- - -

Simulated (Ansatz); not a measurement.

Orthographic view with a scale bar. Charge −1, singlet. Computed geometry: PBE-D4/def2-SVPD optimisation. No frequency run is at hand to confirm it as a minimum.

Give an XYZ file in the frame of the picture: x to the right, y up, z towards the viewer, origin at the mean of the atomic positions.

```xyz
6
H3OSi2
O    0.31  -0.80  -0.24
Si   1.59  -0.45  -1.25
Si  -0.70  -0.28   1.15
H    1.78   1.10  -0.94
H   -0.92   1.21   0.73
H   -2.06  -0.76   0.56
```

- - -

WORK ORDER — Retype all of the material exactly as it stands above.

WORKED SOLUTION —
Simulated (Ansatz); not a measurement.

Orthographic view with a scale bar. Charge −1, singlet. Computed geometry: PBE-D4/def2-SVPD optimisation. No frequency run is at hand to confirm it as a minimum.

Give an XYZ file in the frame of the picture: x to the right, y up, z towards the viewer, origin at the mean of the atomic positions.

```xyz
6
H3OSi2
O    0.31  -0.80  -0.24
Si   1.59  -0.45  -1.25
Si  -0.70  -0.28   1.15
H    1.78   1.10  -0.94
H   -0.92   1.21   0.73
H   -2.06  -0.76   0.56
```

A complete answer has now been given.